======== Data shown ========

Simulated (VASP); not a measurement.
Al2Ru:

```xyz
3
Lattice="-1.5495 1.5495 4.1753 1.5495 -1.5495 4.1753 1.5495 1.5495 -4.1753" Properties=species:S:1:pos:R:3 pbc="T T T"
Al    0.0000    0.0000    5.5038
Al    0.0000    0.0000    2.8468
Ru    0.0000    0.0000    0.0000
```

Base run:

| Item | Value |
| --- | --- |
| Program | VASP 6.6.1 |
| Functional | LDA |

========

• Exercise: Give all of the lines above again, exactly as they are.

• Exercise answer:
Simulated (VASP); not a measurement.
Al2Ru:

```xyz
3
Lattice="-1.5495 1.5495 4.1753 1.5495 -1.5495 4.1753 1.5495 1.5495 -4.1753" Properties=species:S:1:pos:R:3 pbc="T T T"
Al    0.0000    0.0000    5.5038
Al    0.0000    0.0000    2.8468
Ru    0.0000    0.0000    0.0000
```

Base run:

| Item | Value |
| --- | --- |
| Program | VASP 6.6.1 |
| Functional | LDA |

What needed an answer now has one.